LISTED ENTRIES ->
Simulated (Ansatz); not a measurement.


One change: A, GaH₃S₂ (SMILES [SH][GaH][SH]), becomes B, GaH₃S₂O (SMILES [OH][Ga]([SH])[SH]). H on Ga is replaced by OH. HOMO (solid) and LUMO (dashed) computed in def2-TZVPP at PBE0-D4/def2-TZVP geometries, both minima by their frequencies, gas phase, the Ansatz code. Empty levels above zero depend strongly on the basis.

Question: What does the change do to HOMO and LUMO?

REQUIRED ACTION -> Type the material above out again, exactly.

EXERCISE ANSWER ->
Simulated (Ansatz); not a measurement.


One change: A, GaH₃S₂ (SMILES [SH][GaH][SH]), becomes B, GaH₃S₂O (SMILES [OH][Ga]([SH])[SH]). H on Ga is replaced by OH. HOMO (solid) and LUMO (dashed) computed in def2-TZVPP at PBE0-D4/def2-TZVP geometries, both minima by their frequencies, gas phase, the Ansatz code. Empty levels above zero depend strongly on the basis.

Question: What does the change do to HOMO and LUMO?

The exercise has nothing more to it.